******

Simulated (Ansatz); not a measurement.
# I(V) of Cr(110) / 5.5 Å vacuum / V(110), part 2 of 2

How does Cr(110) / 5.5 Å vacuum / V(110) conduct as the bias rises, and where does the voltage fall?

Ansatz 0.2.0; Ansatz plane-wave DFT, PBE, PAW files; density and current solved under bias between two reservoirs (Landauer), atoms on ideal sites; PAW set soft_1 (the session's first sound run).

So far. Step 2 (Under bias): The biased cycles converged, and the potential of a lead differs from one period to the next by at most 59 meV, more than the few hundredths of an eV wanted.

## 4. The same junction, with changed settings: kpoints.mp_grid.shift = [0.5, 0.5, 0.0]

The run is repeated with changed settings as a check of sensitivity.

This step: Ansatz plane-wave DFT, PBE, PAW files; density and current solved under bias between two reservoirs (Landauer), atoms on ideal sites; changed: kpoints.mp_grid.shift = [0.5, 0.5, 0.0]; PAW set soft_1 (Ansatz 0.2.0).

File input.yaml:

******

WORK ITEM:
Every line from the first through the one containing "Ansatz 0.2.0; Ansatz" in the listing above must be given again exactly, with nothing else alongside.

EXERCISE OUTPUT:
Simulated (Ansatz); not a measurement.
# I(V) of Cr(110) / 5.5 Å vacuum / V(110), part 2 of 2

How does Cr(110) / 5.5 Å vacuum / V(110) conduct as the bias rises, and where does the voltage fall?

Ansatz 0.2.0; Ansatz plane-wave DFT, PBE, PAW files; density and current solved under bias between two reservoirs (Landauer), atoms on ideal sites; PAW set soft_1 (the session's first sound run).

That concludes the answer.